▸ **Extracted material**:
========================================================================

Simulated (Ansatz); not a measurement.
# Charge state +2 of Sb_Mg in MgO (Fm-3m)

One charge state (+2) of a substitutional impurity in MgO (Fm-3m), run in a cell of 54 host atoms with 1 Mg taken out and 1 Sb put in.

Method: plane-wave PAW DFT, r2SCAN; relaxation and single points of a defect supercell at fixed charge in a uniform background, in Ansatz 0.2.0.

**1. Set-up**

========================================================================

▸ **Work item**: Go through the data above and copy all of it exactly.

▸ **Written response**:
Simulated (Ansatz); not a measurement.
# Charge state +2 of Sb_Mg in MgO (Fm-3m)

One charge state (+2) of a substitutional impurity in MgO (Fm-3m), run in a cell of 54 host atoms with 1 Mg taken out and 1 Sb put in.

Method: plane-wave PAW DFT, r2SCAN; relaxation and single points of a defect supercell at fixed charge in a uniform background, in Ansatz 0.2.0.

**1. Set-up**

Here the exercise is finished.